[[ Source data, beginning ]]

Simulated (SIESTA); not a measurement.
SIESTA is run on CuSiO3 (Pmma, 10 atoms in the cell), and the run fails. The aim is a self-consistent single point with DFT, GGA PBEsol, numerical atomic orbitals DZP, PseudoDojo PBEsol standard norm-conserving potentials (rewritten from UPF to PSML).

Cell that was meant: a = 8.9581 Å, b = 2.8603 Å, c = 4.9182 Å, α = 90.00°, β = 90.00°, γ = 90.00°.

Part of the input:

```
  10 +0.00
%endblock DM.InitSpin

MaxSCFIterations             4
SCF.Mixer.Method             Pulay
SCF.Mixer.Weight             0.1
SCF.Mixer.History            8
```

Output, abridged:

[[ Source data, end ]]

> **Brief**: Every line from the top of the material through the line containing "SIESTA is run" must be transcribed exactly, and no other line may appear.

> **Exercise result**:
Simulated (SIESTA); not a measurement.
SIESTA is run on CuSiO3 (Pmma, 10 atoms in the cell), and the run fails. The aim is a self-consistent single point with DFT, GGA PBEsol, numerical atomic orbitals DZP, PseudoDojo PBEsol standard norm-conserving potentials (rewritten from UPF to PSML).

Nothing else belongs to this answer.